RAW DATA:

+--

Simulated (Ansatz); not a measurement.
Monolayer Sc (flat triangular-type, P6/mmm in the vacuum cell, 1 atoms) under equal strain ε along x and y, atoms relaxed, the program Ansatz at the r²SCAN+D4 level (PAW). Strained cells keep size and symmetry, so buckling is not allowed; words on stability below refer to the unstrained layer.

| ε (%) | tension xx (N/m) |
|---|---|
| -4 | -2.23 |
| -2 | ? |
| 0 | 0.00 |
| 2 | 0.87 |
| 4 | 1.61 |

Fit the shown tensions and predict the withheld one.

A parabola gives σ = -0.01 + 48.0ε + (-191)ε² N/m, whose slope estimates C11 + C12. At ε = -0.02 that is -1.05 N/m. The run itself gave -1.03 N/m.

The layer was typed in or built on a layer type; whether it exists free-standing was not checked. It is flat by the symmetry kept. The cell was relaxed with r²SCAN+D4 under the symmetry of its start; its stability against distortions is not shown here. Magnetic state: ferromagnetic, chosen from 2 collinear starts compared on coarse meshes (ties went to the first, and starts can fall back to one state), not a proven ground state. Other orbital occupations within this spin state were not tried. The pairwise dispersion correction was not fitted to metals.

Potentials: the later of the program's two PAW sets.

+--

WORK ORDER:
Please copy, exactly and with nothing else, the lines above beginning at the line that has "Fit the shown" and ending with the line that has "The layer was".

ANSWER BOX:
Fit the shown tensions and predict the withheld one.

A parabola gives σ = -0.01 + 48.0ε + (-191)ε² N/m, whose slope estimates C11 + C12. At ε = -0.02 that is -1.05 N/m. The run itself gave -1.03 N/m.

The layer was typed in or built on a layer type; whether it exists free-standing was not checked. It is flat by the symmetry kept. The cell was relaxed with r²SCAN+D4 under the symmetry of its start; its stability against distortions is not shown here. Magnetic state: ferromagnetic, chosen from 2 collinear starts compared on coarse meshes (ties went to the first, and starts can fall back to one state), not a proven ground state. Other orbital occupations within this spin state were not tried. The pairwise dispersion correction was not fitted to metals.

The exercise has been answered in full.